§ Work order: Restate the data that follows exactly as it stands, beginning with the first line and ending with the line that contains "0.93 | 300 |".

*** Begin section ***
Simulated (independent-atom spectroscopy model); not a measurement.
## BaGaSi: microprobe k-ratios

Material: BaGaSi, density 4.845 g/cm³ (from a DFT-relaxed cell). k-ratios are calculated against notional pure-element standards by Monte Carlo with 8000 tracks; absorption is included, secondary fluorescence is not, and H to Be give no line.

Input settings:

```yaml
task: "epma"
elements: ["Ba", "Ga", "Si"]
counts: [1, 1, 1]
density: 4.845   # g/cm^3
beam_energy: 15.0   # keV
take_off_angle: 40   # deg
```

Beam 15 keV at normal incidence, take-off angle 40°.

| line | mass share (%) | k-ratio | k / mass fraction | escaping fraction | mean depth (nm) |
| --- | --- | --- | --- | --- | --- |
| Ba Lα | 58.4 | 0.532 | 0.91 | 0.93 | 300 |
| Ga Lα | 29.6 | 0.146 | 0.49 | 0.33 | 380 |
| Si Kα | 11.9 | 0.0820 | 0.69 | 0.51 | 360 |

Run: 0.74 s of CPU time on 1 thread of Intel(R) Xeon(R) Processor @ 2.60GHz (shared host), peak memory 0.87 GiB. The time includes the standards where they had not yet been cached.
*** End section ***

§ Exercise answer:
Simulated (independent-atom spectroscopy model); not a measurement.
## BaGaSi: microprobe k-ratios

Material: BaGaSi, density 4.845 g/cm³ (from a DFT-relaxed cell). k-ratios are calculated against notional pure-element standards by Monte Carlo with 8000 tracks; absorption is included, secondary fluorescence is not, and H to Be give no line.

Input settings:

```yaml
task: "epma"
elements: ["Ba", "Ga", "Si"]
counts: [1, 1, 1]
density: 4.845   # g/cm^3
beam_energy: 15.0   # keV
take_off_angle: 40   # deg
```

Beam 15 keV at normal incidence, take-off angle 40°.

| line | mass share (%) | k-ratio | k / mass fraction | escaping fraction | mean depth (nm) |
| --- | --- | --- | --- | --- | --- |
| Ba Lα | 58.4 | 0.532 | 0.91 | 0.93 | 300 |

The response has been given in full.